---------- Material supplied ----------

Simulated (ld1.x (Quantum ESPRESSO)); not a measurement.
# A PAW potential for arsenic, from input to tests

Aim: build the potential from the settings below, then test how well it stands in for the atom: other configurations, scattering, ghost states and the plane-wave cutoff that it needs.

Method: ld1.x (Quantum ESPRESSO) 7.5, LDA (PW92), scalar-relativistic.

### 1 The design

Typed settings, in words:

----------

Copy every line of the material, please, keeping it exactly the same.

Simulated (ld1.x (Quantum ESPRESSO)); not a measurement.
# A PAW potential for arsenic, from input to tests

Aim: build the potential from the settings below, then test how well it stands in for the atom: other configurations, scattering, ghost states and the plane-wave cutoff that it needs.

Method: ld1.x (Quantum ESPRESSO) 7.5, LDA (PW92), scalar-relativistic.

### 1 The design

Typed settings, in words:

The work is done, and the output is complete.